(PROVIDED MATERIAL):
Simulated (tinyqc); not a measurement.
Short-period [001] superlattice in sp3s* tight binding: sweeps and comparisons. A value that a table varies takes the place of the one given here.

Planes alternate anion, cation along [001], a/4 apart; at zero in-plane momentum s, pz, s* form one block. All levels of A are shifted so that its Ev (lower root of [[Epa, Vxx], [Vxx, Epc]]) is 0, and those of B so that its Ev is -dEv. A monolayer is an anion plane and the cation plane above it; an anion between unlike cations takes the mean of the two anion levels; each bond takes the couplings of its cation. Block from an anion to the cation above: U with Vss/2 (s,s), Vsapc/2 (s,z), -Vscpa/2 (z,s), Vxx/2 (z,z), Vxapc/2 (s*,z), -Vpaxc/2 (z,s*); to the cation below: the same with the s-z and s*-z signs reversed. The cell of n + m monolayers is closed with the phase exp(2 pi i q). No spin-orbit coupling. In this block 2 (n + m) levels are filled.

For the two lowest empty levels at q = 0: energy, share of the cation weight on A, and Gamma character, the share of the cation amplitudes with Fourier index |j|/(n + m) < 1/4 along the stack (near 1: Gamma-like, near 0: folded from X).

(BRIEF): An exact copy of the listing is what's needed here.

(SOLUTION):
Simulated (tinyqc); not a measurement.
Short-period [001] superlattice in sp3s* tight binding: sweeps and comparisons. A value that a table varies takes the place of the one given here.

Planes alternate anion, cation along [001], a/4 apart; at zero in-plane momentum s, pz, s* form one block. All levels of A are shifted so that its Ev (lower root of [[Epa, Vxx], [Vxx, Epc]]) is 0, and those of B so that its Ev is -dEv. A monolayer is an anion plane and the cation plane above it; an anion between unlike cations takes the mean of the two anion levels; each bond takes the couplings of its cation. Block from an anion to the cation above: U with Vss/2 (s,s), Vsapc/2 (s,z), -Vscpa/2 (z,s), Vxx/2 (z,z), Vxapc/2 (s*,z), -Vpaxc/2 (z,s*); to the cation below: the same with the s-z and s*-z signs reversed. The cell of n + m monolayers is closed with the phase exp(2 pi i q). No spin-orbit coupling. In this block 2 (n + m) levels are filled.

For the two lowest empty levels at q = 0: energy, share of the cation weight on A, and Gamma character, the share of the cation amplitudes with Fourier index |j|/(n + m) < 1/4 along the stack (near 1: Gamma-like, near 0: folded from X).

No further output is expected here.